▸ Assigned task:
When the line containing "The plot shows" appears in the data below, begin copying there and stop only after the line containing "at the end?**".

*** Opening Data supplied ***

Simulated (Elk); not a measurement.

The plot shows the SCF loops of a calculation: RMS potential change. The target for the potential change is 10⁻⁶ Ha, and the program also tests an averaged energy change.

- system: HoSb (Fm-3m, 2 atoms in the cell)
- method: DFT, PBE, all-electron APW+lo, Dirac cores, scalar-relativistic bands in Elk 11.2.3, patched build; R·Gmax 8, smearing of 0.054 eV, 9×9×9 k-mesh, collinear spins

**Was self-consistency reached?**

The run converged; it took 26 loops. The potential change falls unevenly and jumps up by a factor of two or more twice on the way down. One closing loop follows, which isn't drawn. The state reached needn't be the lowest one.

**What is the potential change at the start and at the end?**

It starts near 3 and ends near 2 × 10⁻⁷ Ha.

*** Closing Data supplied ***

▸ Written reply:
The plot shows the SCF loops of a calculation: RMS potential change. The target for the potential change is 10⁻⁶ Ha, and the program also tests an averaged energy change.

- system: HoSb (Fm-3m, 2 atoms in the cell)
- method: DFT, PBE, all-electron APW+lo, Dirac cores, scalar-relativistic bands in Elk 11.2.3, patched build; R·Gmax 8, smearing of 0.054 eV, 9×9×9 k-mesh, collinear spins

**Was self-consistency reached?**

The run converged; it took 26 loops. The potential change falls unevenly and jumps up by a factor of two or more twice on the way down. One closing loop follows, which isn't drawn. The state reached needn't be the lowest one.

**What is the potential change at the start and at the end?**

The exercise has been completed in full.